* [PROVIDED DATA]:
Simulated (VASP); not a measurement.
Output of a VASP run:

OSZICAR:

* [WORK REQUEST]: Reproduce the entire listing above exactly, leaving nothing out.

* [RESPONSE BOX]:
Simulated (VASP); not a measurement.
Output of a VASP run:

OSZICAR:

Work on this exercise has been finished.